-- Work instruction --
In the listing that follows, locate the line containing "Anomalous X-ray scattering" and the line containing "Summarise the result.". Retype exactly those two lines and every line between them, and nothing more.

-- Information --
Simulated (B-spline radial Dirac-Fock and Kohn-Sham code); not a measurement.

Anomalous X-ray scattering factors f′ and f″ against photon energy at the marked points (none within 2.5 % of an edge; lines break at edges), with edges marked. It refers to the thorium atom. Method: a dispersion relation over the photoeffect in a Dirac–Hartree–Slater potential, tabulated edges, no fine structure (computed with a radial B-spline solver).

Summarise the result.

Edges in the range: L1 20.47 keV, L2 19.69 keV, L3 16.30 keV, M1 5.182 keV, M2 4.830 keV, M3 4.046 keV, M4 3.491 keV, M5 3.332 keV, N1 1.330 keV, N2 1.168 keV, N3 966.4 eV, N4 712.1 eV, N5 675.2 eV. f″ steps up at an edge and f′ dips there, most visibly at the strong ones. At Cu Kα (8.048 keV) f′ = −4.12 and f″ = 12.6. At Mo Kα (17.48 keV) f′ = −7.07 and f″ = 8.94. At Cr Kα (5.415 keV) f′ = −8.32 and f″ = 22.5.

-- Task solution --
Anomalous X-ray scattering factors f′ and f″ against photon energy at the marked points (none within 2.5 % of an edge; lines break at edges), with edges marked. It refers to the thorium atom. Method: a dispersion relation over the photoeffect in a Dirac–Hartree–Slater potential, tabulated edges, no fine structure (computed with a radial B-spline solver).

Summarise the result.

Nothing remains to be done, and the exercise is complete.